* [Task item]: An exact copy of the entries is needed, with every line included.

* [Exercise data]:
========================================

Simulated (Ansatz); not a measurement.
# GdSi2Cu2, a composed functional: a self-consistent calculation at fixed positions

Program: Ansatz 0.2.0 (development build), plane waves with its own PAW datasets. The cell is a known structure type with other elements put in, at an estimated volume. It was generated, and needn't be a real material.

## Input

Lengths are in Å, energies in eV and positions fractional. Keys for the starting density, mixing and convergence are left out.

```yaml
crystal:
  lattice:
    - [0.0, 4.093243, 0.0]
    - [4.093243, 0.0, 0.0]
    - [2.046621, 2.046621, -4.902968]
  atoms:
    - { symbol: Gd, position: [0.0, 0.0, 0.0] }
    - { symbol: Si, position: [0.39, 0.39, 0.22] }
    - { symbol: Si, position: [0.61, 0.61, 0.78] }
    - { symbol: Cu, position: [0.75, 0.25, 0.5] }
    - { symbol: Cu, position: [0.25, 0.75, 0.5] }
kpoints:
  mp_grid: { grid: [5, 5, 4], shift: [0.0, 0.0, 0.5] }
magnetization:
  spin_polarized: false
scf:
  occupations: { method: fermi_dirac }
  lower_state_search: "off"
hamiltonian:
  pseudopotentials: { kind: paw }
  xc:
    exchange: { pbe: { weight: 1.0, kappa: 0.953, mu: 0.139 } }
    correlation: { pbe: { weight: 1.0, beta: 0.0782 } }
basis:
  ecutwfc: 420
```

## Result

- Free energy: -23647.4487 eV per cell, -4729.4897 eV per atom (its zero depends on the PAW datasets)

========================================

* [Exercise response]:
Simulated (Ansatz); not a measurement.
# GdSi2Cu2, a composed functional: a self-consistent calculation at fixed positions

Program: Ansatz 0.2.0 (development build), plane waves with its own PAW datasets. The cell is a known structure type with other elements put in, at an estimated volume. It was generated, and needn't be a real material.

## Input

Lengths are in Å, energies in eV and positions fractional. Keys for the starting density, mixing and convergence are left out.

```yaml
crystal:
  lattice:
    - [0.0, 4.093243, 0.0]
    - [4.093243, 0.0, 0.0]
    - [2.046621, 2.046621, -4.902968]
  atoms:
    - { symbol: Gd, position: [0.0, 0.0, 0.0] }
    - { symbol: Si, position: [0.39, 0.39, 0.22] }
    - { symbol: Si, position: [0.61, 0.61, 0.78] }
    - { symbol: Cu, position: [0.75, 0.25, 0.5] }
    - { symbol: Cu, position: [0.25, 0.75, 0.5] }
kpoints:
  mp_grid: { grid: [5, 5, 4], shift: [0.0, 0.0, 0.5] }
magnetization:
  spin_polarized: false
scf:
  occupations: { method: fermi_dirac }
  lower_state_search: "off"
hamiltonian:
  pseudopotentials: { kind: paw }
  xc:
    exchange: { pbe: { weight: 1.0, kappa: 0.953, mu: 0.139 } }
    correlation: { pbe: { weight: 1.0, beta: 0.0782 } }
basis:
  ecutwfc: 420
```

## Result

- Free energy: -23647.4487 eV per cell, -4729.4897 eV per atom (its zero depends on the PAW datasets)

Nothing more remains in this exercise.